────────────────────────────────────────

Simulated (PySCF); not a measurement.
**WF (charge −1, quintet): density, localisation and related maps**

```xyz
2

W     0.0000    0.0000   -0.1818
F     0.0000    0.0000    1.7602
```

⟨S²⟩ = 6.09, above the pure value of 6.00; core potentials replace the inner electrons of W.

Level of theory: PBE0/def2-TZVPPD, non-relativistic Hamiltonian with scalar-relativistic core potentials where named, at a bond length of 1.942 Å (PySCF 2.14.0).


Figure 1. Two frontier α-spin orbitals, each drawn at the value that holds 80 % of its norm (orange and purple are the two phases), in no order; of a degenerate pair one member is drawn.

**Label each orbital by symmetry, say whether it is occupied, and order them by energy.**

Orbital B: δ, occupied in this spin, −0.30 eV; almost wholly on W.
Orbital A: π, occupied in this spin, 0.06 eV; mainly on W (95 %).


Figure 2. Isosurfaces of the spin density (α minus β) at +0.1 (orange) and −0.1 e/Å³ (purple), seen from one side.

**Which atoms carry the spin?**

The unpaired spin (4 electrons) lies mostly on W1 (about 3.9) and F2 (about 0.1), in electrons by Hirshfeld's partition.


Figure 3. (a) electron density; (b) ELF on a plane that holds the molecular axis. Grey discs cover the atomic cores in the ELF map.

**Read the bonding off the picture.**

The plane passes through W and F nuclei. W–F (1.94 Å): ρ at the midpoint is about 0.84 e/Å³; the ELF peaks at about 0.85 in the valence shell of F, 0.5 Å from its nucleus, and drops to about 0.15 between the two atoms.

────────────────────────────────────────

Exercise -
Please write out the entries exactly, keeping every line intact.

Problem solution -
Simulated (PySCF); not a measurement.
**WF (charge −1, quintet): density, localisation and related maps**

```xyz
2

W     0.0000    0.0000   -0.1818
F     0.0000    0.0000    1.7602
```

⟨S²⟩ = 6.09, above the pure value of 6.00; core potentials replace the inner electrons of W.

Level of theory: PBE0/def2-TZVPPD, non-relativistic Hamiltonian with scalar-relativistic core potentials where named, at a bond length of 1.942 Å (PySCF 2.14.0).


Figure 1. Two frontier α-spin orbitals, each drawn at the value that holds 80 % of its norm (orange and purple are the two phases), in no order; of a degenerate pair one member is drawn.

**Label each orbital by symmetry, say whether it is occupied, and order them by energy.**

Orbital B: δ, occupied in this spin, −0.30 eV; almost wholly on W.
Orbital A: π, occupied in this spin, 0.06 eV; mainly on W (95 %).


Figure 2. Isosurfaces of the spin density (α minus β) at +0.1 (orange) and −0.1 e/Å³ (purple), seen from one side.

**Which atoms carry the spin?**

The unpaired spin (4 electrons) lies mostly on W1 (about 3.9) and F2 (about 0.1), in electrons by Hirshfeld's partition.


Figure 3. (a) electron density; (b) ELF on a plane that holds the molecular axis. Grey discs cover the atomic cores in the ELF map.

**Read the bonding off the picture.**

The plane passes through W and F nuclei. W–F (1.94 Å): ρ at the midpoint is about 0.84 e/Å³; the ELF peaks at about 0.85 in the valence shell of F, 0.5 Å from its nucleus, and drops to about 0.15 between the two atoms.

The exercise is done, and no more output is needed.